Copy the lines exactly as they appear, starting with the first line of the records and ending with the line that contains "Input for VASP".

┌────────
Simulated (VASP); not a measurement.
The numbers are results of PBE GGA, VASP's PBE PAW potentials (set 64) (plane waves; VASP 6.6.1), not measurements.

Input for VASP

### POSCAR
└────────

### SOLUTION:
Simulated (VASP); not a measurement.
The numbers are results of PBE GGA, VASP's PBE PAW potentials (set 64) (plane waves; VASP 6.6.1), not measurements.

Input for VASP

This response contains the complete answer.